- **WORK REQUEST**: Transcribe the data below verbatim from the line with "1.33 | -5.91 |" to the line with "-11.6 | -5.23 |". Include both of those lines.

- **DATA TO EXAMINE**:
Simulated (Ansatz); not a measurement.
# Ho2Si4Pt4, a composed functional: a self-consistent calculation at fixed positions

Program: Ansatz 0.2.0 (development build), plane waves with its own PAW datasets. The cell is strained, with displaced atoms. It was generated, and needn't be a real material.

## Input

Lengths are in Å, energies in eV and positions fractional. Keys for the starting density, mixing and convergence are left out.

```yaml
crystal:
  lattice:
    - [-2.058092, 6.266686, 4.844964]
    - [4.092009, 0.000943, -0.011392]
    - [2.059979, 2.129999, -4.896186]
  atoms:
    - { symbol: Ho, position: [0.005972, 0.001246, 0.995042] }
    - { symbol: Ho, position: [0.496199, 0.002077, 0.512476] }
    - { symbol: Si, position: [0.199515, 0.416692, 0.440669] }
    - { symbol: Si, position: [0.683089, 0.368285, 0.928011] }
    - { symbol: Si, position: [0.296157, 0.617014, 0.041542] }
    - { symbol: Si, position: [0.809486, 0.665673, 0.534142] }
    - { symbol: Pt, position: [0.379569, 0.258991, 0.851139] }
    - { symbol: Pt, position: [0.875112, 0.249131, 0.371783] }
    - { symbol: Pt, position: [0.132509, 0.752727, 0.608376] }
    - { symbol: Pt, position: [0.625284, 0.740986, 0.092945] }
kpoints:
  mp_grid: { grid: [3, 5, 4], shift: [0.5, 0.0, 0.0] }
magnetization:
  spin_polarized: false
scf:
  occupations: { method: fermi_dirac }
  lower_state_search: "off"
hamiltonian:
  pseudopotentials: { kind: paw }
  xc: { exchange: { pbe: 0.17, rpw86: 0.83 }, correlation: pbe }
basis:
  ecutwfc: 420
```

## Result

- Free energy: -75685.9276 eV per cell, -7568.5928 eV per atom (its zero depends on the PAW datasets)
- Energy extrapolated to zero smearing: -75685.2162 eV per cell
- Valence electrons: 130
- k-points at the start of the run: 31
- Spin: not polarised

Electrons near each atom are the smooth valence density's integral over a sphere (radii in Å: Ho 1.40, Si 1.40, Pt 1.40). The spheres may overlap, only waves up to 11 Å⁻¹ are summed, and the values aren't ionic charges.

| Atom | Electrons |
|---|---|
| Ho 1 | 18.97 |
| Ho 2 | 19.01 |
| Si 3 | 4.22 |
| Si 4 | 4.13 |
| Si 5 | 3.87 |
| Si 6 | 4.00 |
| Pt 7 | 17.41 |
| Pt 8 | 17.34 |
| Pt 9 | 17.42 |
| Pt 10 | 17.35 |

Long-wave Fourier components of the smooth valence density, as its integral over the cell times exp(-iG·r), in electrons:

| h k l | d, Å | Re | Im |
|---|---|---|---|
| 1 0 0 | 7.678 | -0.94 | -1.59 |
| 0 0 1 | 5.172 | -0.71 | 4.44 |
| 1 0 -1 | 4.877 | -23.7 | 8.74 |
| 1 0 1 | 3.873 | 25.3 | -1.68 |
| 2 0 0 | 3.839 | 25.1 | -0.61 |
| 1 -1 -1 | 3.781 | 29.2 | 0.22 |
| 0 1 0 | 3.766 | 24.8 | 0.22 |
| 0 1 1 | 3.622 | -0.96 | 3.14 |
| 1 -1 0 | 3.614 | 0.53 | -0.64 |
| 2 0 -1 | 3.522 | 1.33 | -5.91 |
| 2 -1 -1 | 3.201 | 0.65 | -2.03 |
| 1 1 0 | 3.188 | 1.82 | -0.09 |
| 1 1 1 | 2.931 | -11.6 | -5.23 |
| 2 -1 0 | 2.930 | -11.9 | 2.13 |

- **WRITTEN RESPONSE**:
| 2 0 -1 | 3.522 | 1.33 | -5.91 |
| 2 -1 -1 | 3.201 | 0.65 | -2.03 |
| 1 1 0 | 3.188 | 1.82 | -0.09 |
| 1 1 1 | 2.931 | -11.6 | -5.23 |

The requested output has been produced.